• [Work instruction]
Print the full listing exactly.

• [Given data]
====

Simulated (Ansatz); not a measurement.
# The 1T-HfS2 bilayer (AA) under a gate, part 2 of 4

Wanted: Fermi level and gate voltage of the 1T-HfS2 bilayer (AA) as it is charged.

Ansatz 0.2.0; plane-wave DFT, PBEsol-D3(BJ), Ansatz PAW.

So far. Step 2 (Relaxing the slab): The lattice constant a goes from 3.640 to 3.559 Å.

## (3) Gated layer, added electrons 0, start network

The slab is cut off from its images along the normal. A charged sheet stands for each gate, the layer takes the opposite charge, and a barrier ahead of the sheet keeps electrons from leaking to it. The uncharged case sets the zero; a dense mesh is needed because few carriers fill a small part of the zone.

====

• [Exercise response]
Simulated (Ansatz); not a measurement.
# The 1T-HfS2 bilayer (AA) under a gate, part 2 of 4

Wanted: Fermi level and gate voltage of the 1T-HfS2 bilayer (AA) as it is charged.

Ansatz 0.2.0; plane-wave DFT, PBEsol-D3(BJ), Ansatz PAW.

So far. Step 2 (Relaxing the slab): The lattice constant a goes from 3.640 to 3.559 Å.

## (3) Gated layer, added electrons 0, start network

The slab is cut off from its images along the normal. A charged sheet stands for each gate, the layer takes the opposite charge, and a barrier ahead of the sheet keeps electrons from leaking to it. The uncharged case sets the zero; a dense mesh is needed because few carriers fill a small part of the zone.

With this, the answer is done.